REQUIREMENT :: Could you restate word for word every line of the records below, from the first one to the one holding "## (1) The molecule"?

RECORD EXTRACTS ::
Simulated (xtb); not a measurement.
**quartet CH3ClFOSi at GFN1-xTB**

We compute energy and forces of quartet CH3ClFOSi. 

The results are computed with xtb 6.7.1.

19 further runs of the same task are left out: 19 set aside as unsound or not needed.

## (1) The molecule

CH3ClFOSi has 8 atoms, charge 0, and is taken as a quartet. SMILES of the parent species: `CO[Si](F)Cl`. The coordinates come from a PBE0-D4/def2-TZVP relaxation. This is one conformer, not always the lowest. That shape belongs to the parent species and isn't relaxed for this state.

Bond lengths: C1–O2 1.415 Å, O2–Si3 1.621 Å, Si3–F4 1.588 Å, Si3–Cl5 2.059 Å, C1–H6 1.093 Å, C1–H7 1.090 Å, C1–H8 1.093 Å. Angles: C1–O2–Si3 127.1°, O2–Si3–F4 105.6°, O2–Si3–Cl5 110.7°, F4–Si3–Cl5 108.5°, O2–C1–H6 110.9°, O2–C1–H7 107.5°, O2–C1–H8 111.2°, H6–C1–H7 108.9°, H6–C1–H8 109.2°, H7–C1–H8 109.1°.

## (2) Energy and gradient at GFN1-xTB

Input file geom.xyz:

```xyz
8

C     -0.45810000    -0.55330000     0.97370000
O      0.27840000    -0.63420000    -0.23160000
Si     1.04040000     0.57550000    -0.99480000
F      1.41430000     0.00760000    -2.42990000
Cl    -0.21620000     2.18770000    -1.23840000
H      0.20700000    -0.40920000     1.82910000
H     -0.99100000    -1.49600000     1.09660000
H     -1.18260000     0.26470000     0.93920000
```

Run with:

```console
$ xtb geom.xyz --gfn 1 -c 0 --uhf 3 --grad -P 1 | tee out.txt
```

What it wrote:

EXPECTED ANSWER ::
Simulated (xtb); not a measurement.
**quartet CH3ClFOSi at GFN1-xTB**

We compute energy and forces of quartet CH3ClFOSi. 

The results are computed with xtb 6.7.1.

19 further runs of the same task are left out: 19 set aside as unsound or not needed.

## (1) The molecule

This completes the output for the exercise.